* _Required action_: Please output the data below exactly as given, starting at its first line and stopping after the line that contains "- Largest force: 0.431 eV/Å".

== Segment start ==

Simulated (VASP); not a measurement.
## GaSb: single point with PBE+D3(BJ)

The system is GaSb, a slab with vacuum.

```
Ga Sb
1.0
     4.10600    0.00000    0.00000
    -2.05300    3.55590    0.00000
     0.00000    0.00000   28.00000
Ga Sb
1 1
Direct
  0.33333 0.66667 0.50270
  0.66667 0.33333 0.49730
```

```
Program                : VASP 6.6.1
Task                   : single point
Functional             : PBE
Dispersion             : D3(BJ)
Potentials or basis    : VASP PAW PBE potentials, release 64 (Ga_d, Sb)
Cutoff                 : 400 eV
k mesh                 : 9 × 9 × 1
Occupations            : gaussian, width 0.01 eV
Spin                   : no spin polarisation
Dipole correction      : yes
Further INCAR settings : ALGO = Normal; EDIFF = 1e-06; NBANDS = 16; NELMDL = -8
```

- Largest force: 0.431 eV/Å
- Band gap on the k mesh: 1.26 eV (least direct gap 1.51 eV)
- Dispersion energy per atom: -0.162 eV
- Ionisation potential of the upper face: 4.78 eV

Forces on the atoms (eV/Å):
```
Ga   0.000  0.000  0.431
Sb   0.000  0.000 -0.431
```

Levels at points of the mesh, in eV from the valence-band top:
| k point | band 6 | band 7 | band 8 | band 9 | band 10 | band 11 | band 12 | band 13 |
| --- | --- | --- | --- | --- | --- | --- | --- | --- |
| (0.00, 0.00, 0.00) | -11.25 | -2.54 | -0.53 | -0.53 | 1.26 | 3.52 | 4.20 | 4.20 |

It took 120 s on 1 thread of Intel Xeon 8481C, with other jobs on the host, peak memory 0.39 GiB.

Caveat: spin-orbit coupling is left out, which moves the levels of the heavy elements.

== Segment end ==

* _Expected answer_:
Simulated (VASP); not a measurement.
## GaSb: single point with PBE+D3(BJ)

The system is GaSb, a slab with vacuum.

```
Ga Sb
1.0
     4.10600    0.00000    0.00000
    -2.05300    3.55590    0.00000
     0.00000    0.00000   28.00000
Ga Sb
1 1
Direct
  0.33333 0.66667 0.50270
  0.66667 0.33333 0.49730
```

```
Program                : VASP 6.6.1
Task                   : single point
Functional             : PBE
Dispersion             : D3(BJ)
Potentials or basis    : VASP PAW PBE potentials, release 64 (Ga_d, Sb)
Cutoff                 : 400 eV
k mesh                 : 9 × 9 × 1
Occupations            : gaussian, width 0.01 eV
Spin                   : no spin polarisation
Dipole correction      : yes
Further INCAR settings : ALGO = Normal; EDIFF = 1e-06; NBANDS = 16; NELMDL = -8
```

- Largest force: 0.431 eV/Å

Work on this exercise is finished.